## Extracted information
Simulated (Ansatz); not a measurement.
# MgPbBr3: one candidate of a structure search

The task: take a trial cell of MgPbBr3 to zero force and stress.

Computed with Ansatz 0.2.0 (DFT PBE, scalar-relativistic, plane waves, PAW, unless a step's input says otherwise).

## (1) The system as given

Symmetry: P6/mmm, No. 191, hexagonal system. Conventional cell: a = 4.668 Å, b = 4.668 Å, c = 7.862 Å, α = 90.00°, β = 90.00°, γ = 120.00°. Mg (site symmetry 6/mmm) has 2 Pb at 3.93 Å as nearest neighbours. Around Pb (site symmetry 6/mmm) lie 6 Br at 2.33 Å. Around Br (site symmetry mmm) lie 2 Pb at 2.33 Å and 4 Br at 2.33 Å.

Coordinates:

## Brief
Write out the entire listing above once more. Keep it exact.

## Written response
Simulated (Ansatz); not a measurement.
# MgPbBr3: one candidate of a structure search

The task: take a trial cell of MgPbBr3 to zero force and stress.

Computed with Ansatz 0.2.0 (DFT PBE, scalar-relativistic, plane waves, PAW, unless a step's input says otherwise).

## (1) The system as given

Symmetry: P6/mmm, No. 191, hexagonal system. Conventional cell: a = 4.668 Å, b = 4.668 Å, c = 7.862 Å, α = 90.00°, β = 90.00°, γ = 120.00°. Mg (site symmetry 6/mmm) has 2 Pb at 3.93 Å as nearest neighbours. Around Pb (site symmetry 6/mmm) lie 6 Br at 2.33 Å. Around Br (site symmetry mmm) lie 2 Pb at 2.33 Å and 4 Br at 2.33 Å.

Coordinates:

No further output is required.